Work item. Can you reproduce the data beneath, keeping every line exact?

Information shown.
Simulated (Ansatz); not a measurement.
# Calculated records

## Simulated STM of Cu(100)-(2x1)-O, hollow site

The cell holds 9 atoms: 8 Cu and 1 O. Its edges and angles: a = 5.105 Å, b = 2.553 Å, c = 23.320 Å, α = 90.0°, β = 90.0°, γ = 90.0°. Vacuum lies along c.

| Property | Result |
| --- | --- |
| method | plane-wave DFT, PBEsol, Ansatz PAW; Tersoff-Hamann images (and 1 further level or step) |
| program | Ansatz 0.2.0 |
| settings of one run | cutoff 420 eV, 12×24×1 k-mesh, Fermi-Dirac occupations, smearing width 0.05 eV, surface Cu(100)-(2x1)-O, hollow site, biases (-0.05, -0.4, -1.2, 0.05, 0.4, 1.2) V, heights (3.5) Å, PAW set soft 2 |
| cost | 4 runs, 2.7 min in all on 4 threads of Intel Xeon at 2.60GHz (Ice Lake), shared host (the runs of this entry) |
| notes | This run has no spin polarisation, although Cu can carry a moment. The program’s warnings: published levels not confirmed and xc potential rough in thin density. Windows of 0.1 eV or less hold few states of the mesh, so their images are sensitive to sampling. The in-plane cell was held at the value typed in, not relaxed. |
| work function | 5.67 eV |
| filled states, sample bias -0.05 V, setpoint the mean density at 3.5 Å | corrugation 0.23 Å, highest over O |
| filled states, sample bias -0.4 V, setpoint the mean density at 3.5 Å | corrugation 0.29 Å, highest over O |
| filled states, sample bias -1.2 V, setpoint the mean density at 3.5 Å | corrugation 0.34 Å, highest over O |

Written response.
Simulated (Ansatz); not a measurement.
# Calculated records

## Simulated STM of Cu(100)-(2x1)-O, hollow site

The cell holds 9 atoms: 8 Cu and 1 O. Its edges and angles: a = 5.105 Å, b = 2.553 Å, c = 23.320 Å, α = 90.0°, β = 90.0°, γ = 90.0°. Vacuum lies along c.

| Property | Result |
| --- | --- |
| method | plane-wave DFT, PBEsol, Ansatz PAW; Tersoff-Hamann images (and 1 further level or step) |
| program | Ansatz 0.2.0 |
| settings of one run | cutoff 420 eV, 12×24×1 k-mesh, Fermi-Dirac occupations, smearing width 0.05 eV, surface Cu(100)-(2x1)-O, hollow site, biases (-0.05, -0.4, -1.2, 0.05, 0.4, 1.2) V, heights (3.5) Å, PAW set soft 2 |
| cost | 4 runs, 2.7 min in all on 4 threads of Intel Xeon at 2.60GHz (Ice Lake), shared host (the runs of this entry) |
| notes | This run has no spin polarisation, although Cu can carry a moment. The program’s warnings: published levels not confirmed and xc potential rough in thin density. Windows of 0.1 eV or less hold few states of the mesh, so their images are sensitive to sampling. The in-plane cell was held at the value typed in, not relaxed. |
| work function | 5.67 eV |
| filled states, sample bias -0.05 V, setpoint the mean density at 3.5 Å | corrugation 0.23 Å, highest over O |
| filled states, sample bias -0.4 V, setpoint the mean density at 3.5 Å | corrugation 0.29 Å, highest over O |
| filled states, sample bias -1.2 V, setpoint the mean density at 3.5 Å | corrugation 0.34 Å, highest over O |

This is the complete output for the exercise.